=== Exercise ===
Of the material below, the lines to be retyped are those from the line containing "# NbAu2 (P6/mmm) in ABINIT: further runs" through the line containing "The runs below", inclusive; reproduce them exactly.

[Opening Information section]

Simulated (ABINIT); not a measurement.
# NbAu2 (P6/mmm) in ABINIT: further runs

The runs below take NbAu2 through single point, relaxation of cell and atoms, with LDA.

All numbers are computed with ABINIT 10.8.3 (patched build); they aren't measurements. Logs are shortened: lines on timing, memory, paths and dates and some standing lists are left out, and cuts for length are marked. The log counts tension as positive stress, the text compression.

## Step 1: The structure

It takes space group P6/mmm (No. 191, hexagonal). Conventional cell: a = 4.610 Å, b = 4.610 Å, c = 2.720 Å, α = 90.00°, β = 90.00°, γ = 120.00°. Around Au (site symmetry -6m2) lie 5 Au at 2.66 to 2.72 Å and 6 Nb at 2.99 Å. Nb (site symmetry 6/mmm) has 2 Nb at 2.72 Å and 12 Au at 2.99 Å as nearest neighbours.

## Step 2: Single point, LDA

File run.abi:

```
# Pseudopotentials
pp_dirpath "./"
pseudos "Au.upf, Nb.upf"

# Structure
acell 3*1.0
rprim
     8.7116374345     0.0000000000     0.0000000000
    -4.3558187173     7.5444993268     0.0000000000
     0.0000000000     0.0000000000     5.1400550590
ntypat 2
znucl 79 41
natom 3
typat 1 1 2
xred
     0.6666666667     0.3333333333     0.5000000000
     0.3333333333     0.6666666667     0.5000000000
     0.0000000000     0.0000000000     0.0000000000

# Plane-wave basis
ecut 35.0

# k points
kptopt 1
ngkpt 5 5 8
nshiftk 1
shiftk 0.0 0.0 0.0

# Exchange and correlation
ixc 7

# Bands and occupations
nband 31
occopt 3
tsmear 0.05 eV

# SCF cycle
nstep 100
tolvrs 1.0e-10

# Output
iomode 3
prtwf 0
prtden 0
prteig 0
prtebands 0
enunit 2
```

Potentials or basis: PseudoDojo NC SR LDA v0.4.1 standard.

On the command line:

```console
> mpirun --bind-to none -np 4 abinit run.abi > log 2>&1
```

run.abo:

[Closing Information section]

=== Response box ===
# NbAu2 (P6/mmm) in ABINIT: further runs

The runs below take NbAu2 through single point, relaxation of cell and atoms, with LDA.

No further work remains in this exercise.